[EXERCISE DATA]
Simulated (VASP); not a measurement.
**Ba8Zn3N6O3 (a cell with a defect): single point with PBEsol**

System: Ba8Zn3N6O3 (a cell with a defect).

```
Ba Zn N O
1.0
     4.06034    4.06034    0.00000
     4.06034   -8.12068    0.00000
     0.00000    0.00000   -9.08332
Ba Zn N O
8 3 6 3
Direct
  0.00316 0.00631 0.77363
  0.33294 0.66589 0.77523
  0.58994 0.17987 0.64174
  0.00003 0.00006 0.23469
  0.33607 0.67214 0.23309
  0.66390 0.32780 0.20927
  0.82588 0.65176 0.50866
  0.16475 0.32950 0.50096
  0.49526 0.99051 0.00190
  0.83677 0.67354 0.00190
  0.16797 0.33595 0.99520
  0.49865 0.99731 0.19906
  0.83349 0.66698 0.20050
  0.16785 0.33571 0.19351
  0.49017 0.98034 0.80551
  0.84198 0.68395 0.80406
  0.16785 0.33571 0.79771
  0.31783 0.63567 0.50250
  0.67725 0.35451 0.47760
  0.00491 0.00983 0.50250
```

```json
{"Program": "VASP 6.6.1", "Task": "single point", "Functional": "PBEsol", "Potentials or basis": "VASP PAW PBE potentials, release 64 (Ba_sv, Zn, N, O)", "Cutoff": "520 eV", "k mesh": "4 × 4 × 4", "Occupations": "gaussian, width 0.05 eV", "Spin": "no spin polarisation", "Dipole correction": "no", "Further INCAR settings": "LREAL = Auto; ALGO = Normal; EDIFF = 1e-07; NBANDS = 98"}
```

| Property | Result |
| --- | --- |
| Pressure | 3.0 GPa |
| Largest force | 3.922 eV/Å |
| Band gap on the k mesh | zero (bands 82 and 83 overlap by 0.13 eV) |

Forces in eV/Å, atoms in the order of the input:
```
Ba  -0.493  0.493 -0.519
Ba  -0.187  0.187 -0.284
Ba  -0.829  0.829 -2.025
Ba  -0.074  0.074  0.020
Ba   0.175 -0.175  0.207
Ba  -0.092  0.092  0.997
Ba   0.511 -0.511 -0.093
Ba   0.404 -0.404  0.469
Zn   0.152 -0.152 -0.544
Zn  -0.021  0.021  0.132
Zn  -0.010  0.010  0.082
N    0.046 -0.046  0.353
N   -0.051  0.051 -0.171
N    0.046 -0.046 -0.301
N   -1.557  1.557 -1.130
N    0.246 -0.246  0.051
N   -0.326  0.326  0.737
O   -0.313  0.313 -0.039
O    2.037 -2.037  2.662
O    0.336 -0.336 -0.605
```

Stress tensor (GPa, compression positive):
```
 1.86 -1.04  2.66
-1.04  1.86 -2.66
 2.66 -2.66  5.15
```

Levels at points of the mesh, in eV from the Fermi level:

[ACTION ITEM]
From the first line of the records above to the line that contains "by 0.13 eV) |", quote each line exactly.

[WRITTEN RESPONSE]
Simulated (VASP); not a measurement.
**Ba8Zn3N6O3 (a cell with a defect): single point with PBEsol**

System: Ba8Zn3N6O3 (a cell with a defect).

```
Ba Zn N O
1.0
     4.06034    4.06034    0.00000
     4.06034   -8.12068    0.00000
     0.00000    0.00000   -9.08332
Ba Zn N O
8 3 6 3
Direct
  0.00316 0.00631 0.77363
  0.33294 0.66589 0.77523
  0.58994 0.17987 0.64174
  0.00003 0.00006 0.23469
  0.33607 0.67214 0.23309
  0.66390 0.32780 0.20927
  0.82588 0.65176 0.50866
  0.16475 0.32950 0.50096
  0.49526 0.99051 0.00190
  0.83677 0.67354 0.00190
  0.16797 0.33595 0.99520
  0.49865 0.99731 0.19906
  0.83349 0.66698 0.20050
  0.16785 0.33571 0.19351
  0.49017 0.98034 0.80551
  0.84198 0.68395 0.80406
  0.16785 0.33571 0.79771
  0.31783 0.63567 0.50250
  0.67725 0.35451 0.47760
  0.00491 0.00983 0.50250
```

```json
{"Program": "VASP 6.6.1", "Task": "single point", "Functional": "PBEsol", "Potentials or basis": "VASP PAW PBE potentials, release 64 (Ba_sv, Zn, N, O)", "Cutoff": "520 eV", "k mesh": "4 × 4 × 4", "Occupations": "gaussian, width 0.05 eV", "Spin": "no spin polarisation", "Dipole correction": "no", "Further INCAR settings": "LREAL = Auto; ALGO = Normal; EDIFF = 1e-07; NBANDS = 98"}
```

| Property | Result |
| --- | --- |
| Pressure | 3.0 GPa |
| Largest force | 3.922 eV/Å |
| Band gap on the k mesh | zero (bands 82 and 83 overlap by 0.13 eV) |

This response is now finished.